> **Data provided**
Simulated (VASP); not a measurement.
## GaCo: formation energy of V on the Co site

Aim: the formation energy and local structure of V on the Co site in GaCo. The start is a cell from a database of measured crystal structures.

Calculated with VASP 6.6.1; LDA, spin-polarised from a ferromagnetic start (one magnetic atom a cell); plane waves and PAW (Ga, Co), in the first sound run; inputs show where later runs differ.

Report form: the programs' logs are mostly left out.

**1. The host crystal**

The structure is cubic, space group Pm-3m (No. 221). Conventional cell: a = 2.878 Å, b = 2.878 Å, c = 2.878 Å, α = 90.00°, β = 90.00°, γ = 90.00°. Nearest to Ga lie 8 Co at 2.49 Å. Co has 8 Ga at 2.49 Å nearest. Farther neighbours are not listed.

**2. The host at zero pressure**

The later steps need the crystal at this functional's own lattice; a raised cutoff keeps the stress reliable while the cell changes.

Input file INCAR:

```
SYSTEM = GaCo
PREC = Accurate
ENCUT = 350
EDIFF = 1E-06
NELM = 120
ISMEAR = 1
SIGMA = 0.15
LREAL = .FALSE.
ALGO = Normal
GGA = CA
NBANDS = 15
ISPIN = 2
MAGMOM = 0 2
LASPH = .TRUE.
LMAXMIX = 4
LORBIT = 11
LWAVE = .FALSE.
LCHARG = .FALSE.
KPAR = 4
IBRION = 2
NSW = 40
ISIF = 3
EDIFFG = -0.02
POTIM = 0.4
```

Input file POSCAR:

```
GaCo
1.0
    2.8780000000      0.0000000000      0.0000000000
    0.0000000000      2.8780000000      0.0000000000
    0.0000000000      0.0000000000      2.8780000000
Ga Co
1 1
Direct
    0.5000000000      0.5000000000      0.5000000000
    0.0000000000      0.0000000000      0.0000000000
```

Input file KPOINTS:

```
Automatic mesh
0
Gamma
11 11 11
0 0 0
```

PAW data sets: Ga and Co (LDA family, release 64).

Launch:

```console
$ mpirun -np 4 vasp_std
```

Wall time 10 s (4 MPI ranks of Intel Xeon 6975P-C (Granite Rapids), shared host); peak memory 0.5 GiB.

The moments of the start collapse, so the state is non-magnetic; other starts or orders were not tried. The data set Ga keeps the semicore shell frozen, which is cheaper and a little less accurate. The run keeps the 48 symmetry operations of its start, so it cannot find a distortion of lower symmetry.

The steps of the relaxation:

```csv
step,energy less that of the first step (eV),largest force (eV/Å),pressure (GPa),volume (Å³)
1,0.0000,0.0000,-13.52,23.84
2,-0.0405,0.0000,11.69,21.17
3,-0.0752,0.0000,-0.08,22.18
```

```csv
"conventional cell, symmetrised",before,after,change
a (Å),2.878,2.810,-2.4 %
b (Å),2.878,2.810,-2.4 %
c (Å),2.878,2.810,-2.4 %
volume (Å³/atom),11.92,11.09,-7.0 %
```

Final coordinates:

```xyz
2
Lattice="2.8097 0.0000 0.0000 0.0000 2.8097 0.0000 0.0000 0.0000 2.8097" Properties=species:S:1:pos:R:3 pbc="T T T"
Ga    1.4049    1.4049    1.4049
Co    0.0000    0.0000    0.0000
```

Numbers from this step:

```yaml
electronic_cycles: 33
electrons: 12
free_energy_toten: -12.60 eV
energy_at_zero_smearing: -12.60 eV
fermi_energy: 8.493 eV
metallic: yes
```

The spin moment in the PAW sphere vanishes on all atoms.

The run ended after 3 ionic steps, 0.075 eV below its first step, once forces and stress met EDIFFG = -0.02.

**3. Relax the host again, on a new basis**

> **Work order**
Your task is to set down only the lines that run from the opening of the listing to the line with "Aim: the formation", both ends included, each unchanged.

> **Exercise answer**
Simulated (VASP); not a measurement.
## GaCo: formation energy of V on the Co site

Aim: the formation energy and local structure of V on the Co site in GaCo. The start is a cell from a database of measured crystal structures.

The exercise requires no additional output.